::::::::
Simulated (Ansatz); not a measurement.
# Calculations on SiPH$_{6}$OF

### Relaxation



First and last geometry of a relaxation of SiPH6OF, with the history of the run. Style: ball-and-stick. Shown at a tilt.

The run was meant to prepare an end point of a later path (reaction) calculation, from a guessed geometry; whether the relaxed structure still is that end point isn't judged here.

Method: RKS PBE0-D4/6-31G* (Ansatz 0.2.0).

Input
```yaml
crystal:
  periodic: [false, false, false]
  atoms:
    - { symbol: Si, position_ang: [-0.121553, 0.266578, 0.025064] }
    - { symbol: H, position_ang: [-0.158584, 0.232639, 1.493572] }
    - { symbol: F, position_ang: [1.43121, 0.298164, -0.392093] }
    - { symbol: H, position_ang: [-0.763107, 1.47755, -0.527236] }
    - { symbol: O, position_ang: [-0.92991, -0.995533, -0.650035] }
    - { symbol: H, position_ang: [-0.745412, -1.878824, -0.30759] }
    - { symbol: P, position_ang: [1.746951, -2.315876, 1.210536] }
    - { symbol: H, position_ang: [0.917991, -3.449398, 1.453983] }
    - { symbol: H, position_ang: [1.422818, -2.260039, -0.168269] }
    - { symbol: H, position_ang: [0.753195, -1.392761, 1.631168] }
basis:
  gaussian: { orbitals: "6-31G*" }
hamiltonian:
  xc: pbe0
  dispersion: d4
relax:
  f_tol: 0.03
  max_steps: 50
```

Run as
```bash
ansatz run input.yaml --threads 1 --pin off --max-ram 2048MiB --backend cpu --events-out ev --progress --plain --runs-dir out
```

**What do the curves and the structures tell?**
::::::::

_Exercise_.
Reproduce exactly the first line of the listing and every line after it, through the one containing "First and last". Nothing else belongs in the output.

_Exercise answer_.
Simulated (Ansatz); not a measurement.
# Calculations on SiPH$_{6}$OF

### Relaxation



First and last geometry of a relaxation of SiPH6OF, with the history of the run. Style: ball-and-stick. Shown at a tilt.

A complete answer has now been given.